**Activity**. Starting at the top of the records, output every line through the one that contains "Computed with PBE", keeping each exactly as it appears.

#### Provided records ####
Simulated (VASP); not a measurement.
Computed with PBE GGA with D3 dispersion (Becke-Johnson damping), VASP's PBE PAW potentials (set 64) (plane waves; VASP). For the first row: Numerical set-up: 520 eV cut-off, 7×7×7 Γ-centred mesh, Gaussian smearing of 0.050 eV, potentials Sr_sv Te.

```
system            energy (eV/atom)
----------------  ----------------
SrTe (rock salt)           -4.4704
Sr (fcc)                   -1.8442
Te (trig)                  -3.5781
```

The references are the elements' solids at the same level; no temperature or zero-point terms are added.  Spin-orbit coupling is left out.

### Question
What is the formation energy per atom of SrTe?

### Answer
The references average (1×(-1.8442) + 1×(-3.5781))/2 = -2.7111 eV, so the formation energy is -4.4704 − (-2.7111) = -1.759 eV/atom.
####

**Reply**.
Simulated (VASP); not a measurement.
Computed with PBE GGA with D3 dispersion (Becke-Johnson damping), VASP's PBE PAW potentials (set 64) (plane waves; VASP). For the first row: Numerical set-up: 520 eV cut-off, 7×7×7 Γ-centred mesh, Gaussian smearing of 0.050 eV, potentials Sr_sv Te.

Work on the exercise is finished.